Would you print each of the entries below precisely as given?

------------------------------------------------

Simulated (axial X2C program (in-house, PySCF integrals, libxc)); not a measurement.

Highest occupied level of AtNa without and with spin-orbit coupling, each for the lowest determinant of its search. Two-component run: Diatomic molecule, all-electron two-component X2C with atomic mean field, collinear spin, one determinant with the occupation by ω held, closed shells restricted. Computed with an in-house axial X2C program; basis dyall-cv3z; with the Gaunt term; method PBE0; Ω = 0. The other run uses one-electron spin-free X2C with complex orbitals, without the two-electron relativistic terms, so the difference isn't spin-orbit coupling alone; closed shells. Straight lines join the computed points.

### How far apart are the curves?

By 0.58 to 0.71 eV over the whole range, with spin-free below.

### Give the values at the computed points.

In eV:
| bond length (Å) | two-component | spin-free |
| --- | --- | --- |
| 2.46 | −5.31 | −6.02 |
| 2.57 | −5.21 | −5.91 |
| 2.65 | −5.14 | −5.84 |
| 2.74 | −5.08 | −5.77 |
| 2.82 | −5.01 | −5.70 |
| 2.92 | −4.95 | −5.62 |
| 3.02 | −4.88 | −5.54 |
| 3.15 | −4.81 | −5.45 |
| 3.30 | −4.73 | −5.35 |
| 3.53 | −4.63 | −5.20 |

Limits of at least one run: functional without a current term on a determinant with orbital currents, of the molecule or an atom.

------------------------------------------------

#### Task result
Simulated (axial X2C program (in-house, PySCF integrals, libxc)); not a measurement.

Highest occupied level of AtNa without and with spin-orbit coupling, each for the lowest determinant of its search. Two-component run: Diatomic molecule, all-electron two-component X2C with atomic mean field, collinear spin, one determinant with the occupation by ω held, closed shells restricted. Computed with an in-house axial X2C program; basis dyall-cv3z; with the Gaunt term; method PBE0; Ω = 0. The other run uses one-electron spin-free X2C with complex orbitals, without the two-electron relativistic terms, so the difference isn't spin-orbit coupling alone; closed shells. Straight lines join the computed points.

### How far apart are the curves?

By 0.58 to 0.71 eV over the whole range, with spin-free below.

### Give the values at the computed points.

In eV:
| bond length (Å) | two-component | spin-free |
| --- | --- | --- |
| 2.46 | −5.31 | −6.02 |
| 2.57 | −5.21 | −5.91 |
| 2.65 | −5.14 | −5.84 |
| 2.74 | −5.08 | −5.77 |
| 2.82 | −5.01 | −5.70 |
| 2.92 | −4.95 | −5.62 |
| 3.02 | −4.88 | −5.54 |
| 3.15 | −4.81 | −5.45 |
| 3.30 | −4.73 | −5.35 |
| 3.53 | −4.63 | −5.20 |

Limits of at least one run: functional without a current term on a determinant with orbital currents, of the molecule or an atom.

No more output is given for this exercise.